____________
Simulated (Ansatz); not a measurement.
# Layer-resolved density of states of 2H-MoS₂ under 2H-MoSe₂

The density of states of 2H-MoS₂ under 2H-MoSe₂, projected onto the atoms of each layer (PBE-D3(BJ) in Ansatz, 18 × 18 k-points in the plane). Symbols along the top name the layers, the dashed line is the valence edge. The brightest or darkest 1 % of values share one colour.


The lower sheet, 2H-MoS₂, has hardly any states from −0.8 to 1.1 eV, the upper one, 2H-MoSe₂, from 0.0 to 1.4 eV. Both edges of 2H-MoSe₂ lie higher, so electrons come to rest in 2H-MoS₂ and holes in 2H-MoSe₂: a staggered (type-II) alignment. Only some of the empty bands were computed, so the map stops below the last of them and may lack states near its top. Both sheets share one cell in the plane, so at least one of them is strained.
____________

--- ACTIVITY ---
Retype all of the material, exactly as written.

--- EXERCISE ANSWER ---
Simulated (Ansatz); not a measurement.
# Layer-resolved density of states of 2H-MoS₂ under 2H-MoSe₂

The density of states of 2H-MoS₂ under 2H-MoSe₂, projected onto the atoms of each layer (PBE-D3(BJ) in Ansatz, 18 × 18 k-points in the plane). Symbols along the top name the layers, the dashed line is the valence edge. The brightest or darkest 1 % of values share one colour.


The lower sheet, 2H-MoS₂, has hardly any states from −0.8 to 1.1 eV, the upper one, 2H-MoSe₂, from 0.0 to 1.4 eV. Both edges of 2H-MoSe₂ lie higher, so electrons come to rest in 2H-MoS₂ and holes in 2H-MoSe₂: a staggered (type-II) alignment. Only some of the empty bands were computed, so the map stops below the last of them and may lack states near its top. Both sheets share one cell in the plane, so at least one of them is strained.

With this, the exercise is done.